# # # #
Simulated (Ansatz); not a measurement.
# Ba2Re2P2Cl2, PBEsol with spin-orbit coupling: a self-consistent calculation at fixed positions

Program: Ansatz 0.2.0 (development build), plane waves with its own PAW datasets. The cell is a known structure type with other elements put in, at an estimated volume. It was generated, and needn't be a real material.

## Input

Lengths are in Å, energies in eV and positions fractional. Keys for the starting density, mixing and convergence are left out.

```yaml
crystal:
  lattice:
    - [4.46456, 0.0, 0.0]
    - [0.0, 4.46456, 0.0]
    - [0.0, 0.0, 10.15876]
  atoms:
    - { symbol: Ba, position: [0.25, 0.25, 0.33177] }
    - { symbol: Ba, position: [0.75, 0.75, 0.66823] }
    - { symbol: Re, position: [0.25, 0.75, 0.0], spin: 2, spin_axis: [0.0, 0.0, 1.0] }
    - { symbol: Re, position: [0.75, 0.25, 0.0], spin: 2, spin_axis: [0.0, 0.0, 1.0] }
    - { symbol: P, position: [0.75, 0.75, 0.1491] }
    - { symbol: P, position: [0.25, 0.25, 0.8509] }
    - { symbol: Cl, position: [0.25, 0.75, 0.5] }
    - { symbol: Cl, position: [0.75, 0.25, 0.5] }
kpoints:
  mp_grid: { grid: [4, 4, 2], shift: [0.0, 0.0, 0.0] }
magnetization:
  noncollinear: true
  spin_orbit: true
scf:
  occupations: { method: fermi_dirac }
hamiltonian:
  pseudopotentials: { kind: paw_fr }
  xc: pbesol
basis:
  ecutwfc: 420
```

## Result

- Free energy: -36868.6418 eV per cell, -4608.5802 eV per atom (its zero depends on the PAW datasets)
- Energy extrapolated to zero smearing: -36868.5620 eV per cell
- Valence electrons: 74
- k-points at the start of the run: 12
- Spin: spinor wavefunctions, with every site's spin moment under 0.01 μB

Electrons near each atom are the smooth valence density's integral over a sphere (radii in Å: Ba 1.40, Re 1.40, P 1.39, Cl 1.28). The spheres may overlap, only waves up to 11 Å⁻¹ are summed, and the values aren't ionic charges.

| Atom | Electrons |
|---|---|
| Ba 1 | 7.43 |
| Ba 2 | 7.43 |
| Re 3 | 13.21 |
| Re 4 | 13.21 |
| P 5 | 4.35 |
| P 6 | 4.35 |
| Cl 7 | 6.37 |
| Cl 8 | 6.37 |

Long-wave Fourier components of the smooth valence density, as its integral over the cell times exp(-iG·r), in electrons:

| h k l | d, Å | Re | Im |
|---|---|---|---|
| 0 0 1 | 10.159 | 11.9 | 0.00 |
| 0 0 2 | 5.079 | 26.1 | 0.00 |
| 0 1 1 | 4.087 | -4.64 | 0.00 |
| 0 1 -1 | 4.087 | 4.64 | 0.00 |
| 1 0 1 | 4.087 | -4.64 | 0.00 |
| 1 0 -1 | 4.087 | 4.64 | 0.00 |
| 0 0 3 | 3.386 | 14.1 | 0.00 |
# # # #

Please print, exactly and with nothing else, the lines from the first line of the entries through the line containing "- Spin: spinor".

Simulated (Ansatz); not a measurement.
# Ba2Re2P2Cl2, PBEsol with spin-orbit coupling: a self-consistent calculation at fixed positions

Program: Ansatz 0.2.0 (development build), plane waves with its own PAW datasets. The cell is a known structure type with other elements put in, at an estimated volume. It was generated, and needn't be a real material.

## Input

Lengths are in Å, energies in eV and positions fractional. Keys for the starting density, mixing and convergence are left out.

```yaml
crystal:
  lattice:
    - [4.46456, 0.0, 0.0]
    - [0.0, 4.46456, 0.0]
    - [0.0, 0.0, 10.15876]
  atoms:
    - { symbol: Ba, position: [0.25, 0.25, 0.33177] }
    - { symbol: Ba, position: [0.75, 0.75, 0.66823] }
    - { symbol: Re, position: [0.25, 0.75, 0.0], spin: 2, spin_axis: [0.0, 0.0, 1.0] }
    - { symbol: Re, position: [0.75, 0.25, 0.0], spin: 2, spin_axis: [0.0, 0.0, 1.0] }
    - { symbol: P, position: [0.75, 0.75, 0.1491] }
    - { symbol: P, position: [0.25, 0.25, 0.8509] }
    - { symbol: Cl, position: [0.25, 0.75, 0.5] }
    - { symbol: Cl, position: [0.75, 0.25, 0.5] }
kpoints:
  mp_grid: { grid: [4, 4, 2], shift: [0.0, 0.0, 0.0] }
magnetization:
  noncollinear: true
  spin_orbit: true
scf:
  occupations: { method: fermi_dirac }
hamiltonian:
  pseudopotentials: { kind: paw_fr }
  xc: pbesol
basis:
  ecutwfc: 420
```

## Result

- Free energy: -36868.6418 eV per cell, -4608.5802 eV per atom (its zero depends on the PAW datasets)
- Energy extrapolated to zero smearing: -36868.5620 eV per cell
- Valence electrons: 74
- k-points at the start of the run: 12
- Spin: spinor wavefunctions, with every site's spin moment under 0.01 μB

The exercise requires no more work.